# EXCERPTED RECORDS
────────────────────────────────────────
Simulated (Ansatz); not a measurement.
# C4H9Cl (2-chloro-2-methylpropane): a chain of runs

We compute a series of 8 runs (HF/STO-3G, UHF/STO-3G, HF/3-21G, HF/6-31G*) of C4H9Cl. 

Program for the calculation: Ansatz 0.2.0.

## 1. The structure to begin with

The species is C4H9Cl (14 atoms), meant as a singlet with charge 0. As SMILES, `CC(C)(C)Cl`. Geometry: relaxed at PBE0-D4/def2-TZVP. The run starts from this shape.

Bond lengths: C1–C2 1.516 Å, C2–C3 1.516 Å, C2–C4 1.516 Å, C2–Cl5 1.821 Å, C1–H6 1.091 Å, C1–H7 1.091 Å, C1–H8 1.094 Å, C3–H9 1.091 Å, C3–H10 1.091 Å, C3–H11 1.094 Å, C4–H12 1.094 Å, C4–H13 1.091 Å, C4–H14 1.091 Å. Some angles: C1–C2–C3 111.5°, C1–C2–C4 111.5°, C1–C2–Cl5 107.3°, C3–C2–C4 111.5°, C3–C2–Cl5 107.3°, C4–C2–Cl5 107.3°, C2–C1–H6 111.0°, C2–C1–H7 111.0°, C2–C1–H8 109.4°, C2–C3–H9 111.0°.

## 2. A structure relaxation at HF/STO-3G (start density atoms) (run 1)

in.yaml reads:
────────────────────────────────────────

# BRIEF
Within the data above, the lines from the one with "## 1. The structure to begin with" to the one with "## 2. A structure" must be repeated exactly; no other line belongs in the answer.

# RESULT
## 1. The structure to begin with

The species is C4H9Cl (14 atoms), meant as a singlet with charge 0. As SMILES, `CC(C)(C)Cl`. Geometry: relaxed at PBE0-D4/def2-TZVP. The run starts from this shape.

Bond lengths: C1–C2 1.516 Å, C2–C3 1.516 Å, C2–C4 1.516 Å, C2–Cl5 1.821 Å, C1–H6 1.091 Å, C1–H7 1.091 Å, C1–H8 1.094 Å, C3–H9 1.091 Å, C3–H10 1.091 Å, C3–H11 1.094 Å, C4–H12 1.094 Å, C4–H13 1.091 Å, C4–H14 1.091 Å. Some angles: C1–C2–C3 111.5°, C1–C2–C4 111.5°, C1–C2–Cl5 107.3°, C3–C2–C4 111.5°, C3–C2–Cl5 107.3°, C4–C2–Cl5 107.3°, C2–C1–H6 111.0°, C2–C1–H7 111.0°, C2–C1–H8 109.4°, C2–C3–H9 111.0°.

## 2. A structure relaxation at HF/STO-3G (start density atoms) (run 1)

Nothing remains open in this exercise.